- _EXERCISE_: Each line of the data below from the one holding "What does it" to the one holding "Zero (an odd", inclusive, is to be reproduced exactly; no other line belongs in the answer.

BEGIN
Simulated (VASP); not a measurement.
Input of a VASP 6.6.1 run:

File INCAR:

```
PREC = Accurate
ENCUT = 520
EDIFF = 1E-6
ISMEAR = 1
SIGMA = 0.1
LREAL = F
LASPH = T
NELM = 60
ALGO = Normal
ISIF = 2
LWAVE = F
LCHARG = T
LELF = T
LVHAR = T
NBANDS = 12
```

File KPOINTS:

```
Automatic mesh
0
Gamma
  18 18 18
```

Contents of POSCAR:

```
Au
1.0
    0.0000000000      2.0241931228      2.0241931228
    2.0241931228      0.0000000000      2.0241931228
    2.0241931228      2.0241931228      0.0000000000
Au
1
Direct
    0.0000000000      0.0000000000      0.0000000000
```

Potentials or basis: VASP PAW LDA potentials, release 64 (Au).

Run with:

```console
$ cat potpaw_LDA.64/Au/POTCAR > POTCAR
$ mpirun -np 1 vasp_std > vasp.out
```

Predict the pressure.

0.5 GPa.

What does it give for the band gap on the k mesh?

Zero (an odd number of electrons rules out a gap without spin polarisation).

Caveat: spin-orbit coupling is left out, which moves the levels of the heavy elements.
END

- _EXERCISE OUTPUT_:
What does it give for the band gap on the k mesh?

Zero (an odd number of electrons rules out a gap without spin polarisation).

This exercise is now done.